→ SOURCE INFORMATION:
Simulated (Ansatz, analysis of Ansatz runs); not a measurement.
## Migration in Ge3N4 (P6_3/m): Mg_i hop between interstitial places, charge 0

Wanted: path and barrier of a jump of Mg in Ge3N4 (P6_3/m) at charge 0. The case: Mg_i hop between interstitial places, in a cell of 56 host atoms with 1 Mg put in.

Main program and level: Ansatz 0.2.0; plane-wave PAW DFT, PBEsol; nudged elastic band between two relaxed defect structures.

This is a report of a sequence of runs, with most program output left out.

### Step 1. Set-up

→ WORK INSTRUCTION: All of the data above should be transcribed exactly.

→ WRITTEN SOLUTION:
Simulated (Ansatz, analysis of Ansatz runs); not a measurement.
## Migration in Ge3N4 (P6_3/m): Mg_i hop between interstitial places, charge 0

Wanted: path and barrier of a jump of Mg in Ge3N4 (P6_3/m) at charge 0. The case: Mg_i hop between interstitial places, in a cell of 56 host atoms with 1 Mg put in.

Main program and level: Ansatz 0.2.0; plane-wave PAW DFT, PBEsol; nudged elastic band between two relaxed defect structures.

This is a report of a sequence of runs, with most program output left out.

### Step 1. Set-up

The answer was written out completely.